Work instruction: Write out the following listing's lines from the one with "Calculation (Ansatz 0.2.0): all-electron" to the one with "Cell as given: a", exactly, with both included and no others.

Record excerpts:
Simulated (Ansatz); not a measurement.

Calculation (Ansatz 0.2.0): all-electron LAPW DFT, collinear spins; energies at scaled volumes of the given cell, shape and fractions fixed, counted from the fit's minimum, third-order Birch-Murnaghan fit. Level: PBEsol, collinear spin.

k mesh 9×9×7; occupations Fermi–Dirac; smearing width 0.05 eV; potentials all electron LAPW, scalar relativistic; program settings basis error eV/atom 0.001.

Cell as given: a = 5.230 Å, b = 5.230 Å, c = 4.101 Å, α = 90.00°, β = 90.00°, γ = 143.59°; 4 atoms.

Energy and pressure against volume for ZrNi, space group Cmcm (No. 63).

Answer area:
Calculation (Ansatz 0.2.0): all-electron LAPW DFT, collinear spins; energies at scaled volumes of the given cell, shape and fractions fixed, counted from the fit's minimum, third-order Birch-Murnaghan fit. Level: PBEsol, collinear spin.

k mesh 9×9×7; occupations Fermi–Dirac; smearing width 0.05 eV; potentials all electron LAPW, scalar relativistic; program settings basis error eV/atom 0.001.

Cell as given: a = 5.230 Å, b = 5.230 Å, c = 4.101 Å, α = 90.00°, β = 90.00°, γ = 143.59°; 4 atoms.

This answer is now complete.